-------- EXCERPTED RECORDS --------

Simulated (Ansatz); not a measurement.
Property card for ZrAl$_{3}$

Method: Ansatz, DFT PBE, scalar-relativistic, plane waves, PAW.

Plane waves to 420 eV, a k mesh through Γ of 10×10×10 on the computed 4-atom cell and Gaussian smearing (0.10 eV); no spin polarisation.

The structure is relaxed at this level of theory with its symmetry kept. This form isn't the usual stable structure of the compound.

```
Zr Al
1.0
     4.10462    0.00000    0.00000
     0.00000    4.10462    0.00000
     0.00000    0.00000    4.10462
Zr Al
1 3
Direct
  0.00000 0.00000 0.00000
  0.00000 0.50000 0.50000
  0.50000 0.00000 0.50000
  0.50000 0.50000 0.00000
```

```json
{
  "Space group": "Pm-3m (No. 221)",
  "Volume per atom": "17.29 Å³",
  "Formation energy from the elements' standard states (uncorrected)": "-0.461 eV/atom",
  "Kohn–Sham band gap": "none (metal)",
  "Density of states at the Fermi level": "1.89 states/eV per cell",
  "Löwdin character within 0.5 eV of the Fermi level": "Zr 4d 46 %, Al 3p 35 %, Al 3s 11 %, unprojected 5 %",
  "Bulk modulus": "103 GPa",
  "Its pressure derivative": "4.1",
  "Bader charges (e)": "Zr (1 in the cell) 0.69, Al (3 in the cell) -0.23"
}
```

--------

*TASK ITEM*: Restate every entry word for word.

*PROBLEM SOLUTION*:
Simulated (Ansatz); not a measurement.
Property card for ZrAl$_{3}$

Method: Ansatz, DFT PBE, scalar-relativistic, plane waves, PAW.

Plane waves to 420 eV, a k mesh through Γ of 10×10×10 on the computed 4-atom cell and Gaussian smearing (0.10 eV); no spin polarisation.

The structure is relaxed at this level of theory with its symmetry kept. This form isn't the usual stable structure of the compound.

```
Zr Al
1.0
     4.10462    0.00000    0.00000
     0.00000    4.10462    0.00000
     0.00000    0.00000    4.10462
Zr Al
1 3
Direct
  0.00000 0.00000 0.00000
  0.00000 0.50000 0.50000
  0.50000 0.00000 0.50000
  0.50000 0.50000 0.00000
```

```json
{
  "Space group": "Pm-3m (No. 221)",
  "Volume per atom": "17.29 Å³",
  "Formation energy from the elements' standard states (uncorrected)": "-0.461 eV/atom",
  "Kohn–Sham band gap": "none (metal)",
  "Density of states at the Fermi level": "1.89 states/eV per cell",
  "Löwdin character within 0.5 eV of the Fermi level": "Zr 4d 46 %, Al 3p 35 %, Al 3s 11 %, unprojected 5 %",
  "Bulk modulus": "103 GPa",
  "Its pressure derivative": "4.1",
  "Bader charges (e)": "Zr (1 in the cell) 0.69, Al (3 in the cell) -0.23"
}
```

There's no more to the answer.